─── Data extracts ───
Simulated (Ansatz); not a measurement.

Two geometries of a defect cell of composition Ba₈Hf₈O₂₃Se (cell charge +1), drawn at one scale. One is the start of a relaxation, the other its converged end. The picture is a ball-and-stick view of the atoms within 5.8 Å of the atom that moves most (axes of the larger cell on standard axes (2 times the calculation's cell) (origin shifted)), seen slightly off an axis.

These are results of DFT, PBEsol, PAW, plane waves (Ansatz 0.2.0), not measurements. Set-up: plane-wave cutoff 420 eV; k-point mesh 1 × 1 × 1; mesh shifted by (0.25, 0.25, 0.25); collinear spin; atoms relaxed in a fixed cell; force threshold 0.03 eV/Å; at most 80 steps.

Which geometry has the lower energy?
───

**Task item:** Return, please, the lines of the data from the first through the line containing "These are results", both kept, exactly as they stand and nothing more.

**Task result:**
Simulated (Ansatz); not a measurement.

Two geometries of a defect cell of composition Ba₈Hf₈O₂₃Se (cell charge +1), drawn at one scale. One is the start of a relaxation, the other its converged end. The picture is a ball-and-stick view of the atoms within 5.8 Å of the atom that moves most (axes of the larger cell on standard axes (2 times the calculation's cell) (origin shifted)), seen slightly off an axis.

These are results of DFT, PBEsol, PAW, plane waves (Ansatz 0.2.0), not measurements. Set-up: plane-wave cutoff 420 eV; k-point mesh 1 × 1 × 1; mesh shifted by (0.25, 0.25, 0.25); collinear spin; atoms relaxed in a fixed cell; force threshold 0.03 eV/Å; at most 80 steps.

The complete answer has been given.